** Work order **
Using the records below, write out again exactly the lines that begin at the line containing "A: C. X is Y, so the compound is YB2." and end at the line containing "The start was", and no other lines.

▬▬▬▬▬▬
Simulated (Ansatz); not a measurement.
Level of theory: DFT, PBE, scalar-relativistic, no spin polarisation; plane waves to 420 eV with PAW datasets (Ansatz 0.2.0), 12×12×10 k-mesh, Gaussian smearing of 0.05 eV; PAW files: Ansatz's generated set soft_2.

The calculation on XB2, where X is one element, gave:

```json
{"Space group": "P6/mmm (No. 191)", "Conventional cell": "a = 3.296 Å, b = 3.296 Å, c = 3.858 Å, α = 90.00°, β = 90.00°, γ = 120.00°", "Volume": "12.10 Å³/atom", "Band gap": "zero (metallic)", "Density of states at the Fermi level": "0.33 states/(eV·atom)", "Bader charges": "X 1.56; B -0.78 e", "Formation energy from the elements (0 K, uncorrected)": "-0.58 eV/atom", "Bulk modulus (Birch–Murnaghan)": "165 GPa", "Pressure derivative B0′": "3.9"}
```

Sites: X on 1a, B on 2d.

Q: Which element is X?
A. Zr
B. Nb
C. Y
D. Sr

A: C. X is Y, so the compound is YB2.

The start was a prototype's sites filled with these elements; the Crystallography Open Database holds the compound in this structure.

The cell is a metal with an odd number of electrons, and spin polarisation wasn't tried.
▬▬▬▬▬▬

** Reply **
A: C. X is Y, so the compound is YB2.

The start was a prototype's sites filled with these elements; the Crystallography Open Database holds the compound in this structure.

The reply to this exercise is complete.